----------

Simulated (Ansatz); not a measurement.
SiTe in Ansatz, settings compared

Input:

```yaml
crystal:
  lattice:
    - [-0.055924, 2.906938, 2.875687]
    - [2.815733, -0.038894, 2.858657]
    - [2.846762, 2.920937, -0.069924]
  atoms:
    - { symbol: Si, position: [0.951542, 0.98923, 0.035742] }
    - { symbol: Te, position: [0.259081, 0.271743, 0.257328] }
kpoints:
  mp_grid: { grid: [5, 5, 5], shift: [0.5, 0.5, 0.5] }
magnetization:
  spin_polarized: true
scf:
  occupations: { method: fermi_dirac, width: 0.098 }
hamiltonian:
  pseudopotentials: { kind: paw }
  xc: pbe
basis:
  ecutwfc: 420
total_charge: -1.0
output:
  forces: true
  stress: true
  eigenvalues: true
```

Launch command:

----------

**Work order:** Retype every record without alteration.

**Task result:**
Simulated (Ansatz); not a measurement.
SiTe in Ansatz, settings compared

Input:

```yaml
crystal:
  lattice:
    - [-0.055924, 2.906938, 2.875687]
    - [2.815733, -0.038894, 2.858657]
    - [2.846762, 2.920937, -0.069924]
  atoms:
    - { symbol: Si, position: [0.951542, 0.98923, 0.035742] }
    - { symbol: Te, position: [0.259081, 0.271743, 0.257328] }
kpoints:
  mp_grid: { grid: [5, 5, 5], shift: [0.5, 0.5, 0.5] }
magnetization:
  spin_polarized: true
scf:
  occupations: { method: fermi_dirac, width: 0.098 }
hamiltonian:
  pseudopotentials: { kind: paw }
  xc: pbe
basis:
  ecutwfc: 420
total_charge: -1.0
output:
  forces: true
  stress: true
  eigenvalues: true
```

Launch command:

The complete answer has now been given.